— RECORDS PROVIDED —
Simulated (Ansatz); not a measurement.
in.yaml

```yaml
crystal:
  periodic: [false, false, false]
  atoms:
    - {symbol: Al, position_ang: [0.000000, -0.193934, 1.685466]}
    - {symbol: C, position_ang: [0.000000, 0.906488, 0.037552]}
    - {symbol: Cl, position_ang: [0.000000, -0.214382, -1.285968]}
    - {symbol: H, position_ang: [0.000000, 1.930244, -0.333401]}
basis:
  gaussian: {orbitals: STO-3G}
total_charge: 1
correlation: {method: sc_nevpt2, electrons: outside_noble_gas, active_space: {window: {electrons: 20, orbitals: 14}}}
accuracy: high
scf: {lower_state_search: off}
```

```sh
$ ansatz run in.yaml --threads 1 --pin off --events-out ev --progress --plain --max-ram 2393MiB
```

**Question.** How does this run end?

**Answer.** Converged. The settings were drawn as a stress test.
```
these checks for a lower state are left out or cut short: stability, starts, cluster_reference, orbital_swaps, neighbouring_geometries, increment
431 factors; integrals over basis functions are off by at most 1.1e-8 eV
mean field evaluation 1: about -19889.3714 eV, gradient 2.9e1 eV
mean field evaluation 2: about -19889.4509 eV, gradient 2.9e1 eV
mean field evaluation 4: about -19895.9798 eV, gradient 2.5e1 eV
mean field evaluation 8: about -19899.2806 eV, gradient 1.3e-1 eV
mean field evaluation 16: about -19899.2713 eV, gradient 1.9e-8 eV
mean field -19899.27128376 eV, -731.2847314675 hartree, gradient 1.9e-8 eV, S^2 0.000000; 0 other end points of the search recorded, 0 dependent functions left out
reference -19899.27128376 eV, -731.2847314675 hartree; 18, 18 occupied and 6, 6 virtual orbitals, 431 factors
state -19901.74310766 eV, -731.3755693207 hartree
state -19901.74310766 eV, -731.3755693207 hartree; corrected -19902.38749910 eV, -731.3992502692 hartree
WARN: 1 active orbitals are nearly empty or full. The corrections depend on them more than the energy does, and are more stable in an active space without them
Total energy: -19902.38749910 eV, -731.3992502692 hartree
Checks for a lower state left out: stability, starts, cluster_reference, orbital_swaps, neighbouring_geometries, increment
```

— REQUIREMENT —
Where the line with "this run end?" ends, your copy should end too; please return exactly the lines from the first line of the data through it.

— WORKED SOLUTION —
Simulated (Ansatz); not a measurement.
in.yaml

```yaml
crystal:
  periodic: [false, false, false]
  atoms:
    - {symbol: Al, position_ang: [0.000000, -0.193934, 1.685466]}
    - {symbol: C, position_ang: [0.000000, 0.906488, 0.037552]}
    - {symbol: Cl, position_ang: [0.000000, -0.214382, -1.285968]}
    - {symbol: H, position_ang: [0.000000, 1.930244, -0.333401]}
basis:
  gaussian: {orbitals: STO-3G}
total_charge: 1
correlation: {method: sc_nevpt2, electrons: outside_noble_gas, active_space: {window: {electrons: 20, orbitals: 14}}}
accuracy: high
scf: {lower_state_search: off}
```

```sh
$ ansatz run in.yaml --threads 1 --pin off --events-out ev --progress --plain --max-ram 2393MiB
```

**Question.** How does this run end?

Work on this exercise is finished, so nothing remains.